---------- Material shown
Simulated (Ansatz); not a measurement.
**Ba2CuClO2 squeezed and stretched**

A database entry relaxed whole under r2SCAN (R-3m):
--------------------

• Work item: Could you restate every record word for word?

• Exercise output:
Simulated (Ansatz); not a measurement.
**Ba2CuClO2 squeezed and stretched**

A database entry relaxed whole under r2SCAN (R-3m):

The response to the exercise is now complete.